^^^^^^^^
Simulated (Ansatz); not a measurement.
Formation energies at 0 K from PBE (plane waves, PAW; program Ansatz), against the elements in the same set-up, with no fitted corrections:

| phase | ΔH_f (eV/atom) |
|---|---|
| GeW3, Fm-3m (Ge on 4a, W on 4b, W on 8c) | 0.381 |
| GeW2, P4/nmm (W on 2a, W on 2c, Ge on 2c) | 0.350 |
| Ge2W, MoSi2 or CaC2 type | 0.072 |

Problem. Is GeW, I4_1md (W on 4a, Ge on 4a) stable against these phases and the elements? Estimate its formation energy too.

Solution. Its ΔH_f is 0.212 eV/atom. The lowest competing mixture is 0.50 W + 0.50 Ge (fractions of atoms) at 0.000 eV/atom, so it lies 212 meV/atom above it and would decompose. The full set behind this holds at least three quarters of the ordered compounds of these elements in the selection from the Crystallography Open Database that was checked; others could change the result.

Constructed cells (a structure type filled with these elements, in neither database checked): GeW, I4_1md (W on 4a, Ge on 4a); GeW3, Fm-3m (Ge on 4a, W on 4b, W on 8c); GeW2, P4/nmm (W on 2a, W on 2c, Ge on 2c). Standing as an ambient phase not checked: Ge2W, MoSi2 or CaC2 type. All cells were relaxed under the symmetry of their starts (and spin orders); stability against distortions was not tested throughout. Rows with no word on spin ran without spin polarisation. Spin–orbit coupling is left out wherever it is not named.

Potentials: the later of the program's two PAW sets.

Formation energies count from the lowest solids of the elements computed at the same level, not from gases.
^^^^^^^^

**REQUIREMENT**
Copy out word for word each line of the listing, from the very first line down to the line containing "Problem. Is GeW, I4_1md", and stop after that line.

**WRITTEN SOLUTION**
Simulated (Ansatz); not a measurement.
Formation energies at 0 K from PBE (plane waves, PAW; program Ansatz), against the elements in the same set-up, with no fitted corrections:

| phase | ΔH_f (eV/atom) |
|---|---|
| GeW3, Fm-3m (Ge on 4a, W on 4b, W on 8c) | 0.381 |
| GeW2, P4/nmm (W on 2a, W on 2c, Ge on 2c) | 0.350 |
| Ge2W, MoSi2 or CaC2 type | 0.072 |

Problem. Is GeW, I4_1md (W on 4a, Ge on 4a) stable against these phases and the elements? Estimate its formation energy too.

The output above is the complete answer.